Task item ::
Would you retype each record exactly as given?

Supplied information ::
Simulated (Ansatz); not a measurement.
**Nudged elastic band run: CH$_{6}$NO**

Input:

Your response ::
Simulated (Ansatz); not a measurement.
**Nudged elastic band run: CH$_{6}$NO**

Input:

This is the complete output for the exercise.